════════════════

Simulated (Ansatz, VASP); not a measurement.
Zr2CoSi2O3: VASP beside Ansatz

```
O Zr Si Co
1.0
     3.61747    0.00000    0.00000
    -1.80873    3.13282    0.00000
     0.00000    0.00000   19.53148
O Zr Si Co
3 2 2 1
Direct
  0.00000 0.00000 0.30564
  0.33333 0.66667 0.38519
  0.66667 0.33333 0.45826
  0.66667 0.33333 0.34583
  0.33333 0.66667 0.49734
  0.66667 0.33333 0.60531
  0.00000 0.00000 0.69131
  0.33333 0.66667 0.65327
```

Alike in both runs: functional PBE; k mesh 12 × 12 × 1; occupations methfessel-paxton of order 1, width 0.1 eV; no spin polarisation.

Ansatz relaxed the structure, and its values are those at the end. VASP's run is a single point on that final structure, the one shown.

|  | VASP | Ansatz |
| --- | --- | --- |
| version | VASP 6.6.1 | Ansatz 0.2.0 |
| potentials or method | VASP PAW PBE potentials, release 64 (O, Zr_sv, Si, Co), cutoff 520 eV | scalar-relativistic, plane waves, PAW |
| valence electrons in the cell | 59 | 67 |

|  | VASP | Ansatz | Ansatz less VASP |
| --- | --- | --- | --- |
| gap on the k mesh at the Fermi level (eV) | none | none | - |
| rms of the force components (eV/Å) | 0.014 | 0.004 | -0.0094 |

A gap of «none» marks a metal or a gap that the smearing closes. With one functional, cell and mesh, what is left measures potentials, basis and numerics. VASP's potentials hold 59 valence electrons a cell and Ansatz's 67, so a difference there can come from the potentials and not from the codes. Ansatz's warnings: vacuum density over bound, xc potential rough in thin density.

════════════════

> _ASSIGNED TASK_:
Taking the entries above, write out exactly each line from the one holding "less VASP |" to the one holding "0.004 | -0.0094 |", both included, and stop there.

> _ANSWER BOX_:
|  | VASP | Ansatz | Ansatz less VASP |
| --- | --- | --- | --- |
| gap on the k mesh at the Fermi level (eV) | none | none | - |
| rms of the force components (eV/Å) | 0.014 | 0.004 | -0.0094 |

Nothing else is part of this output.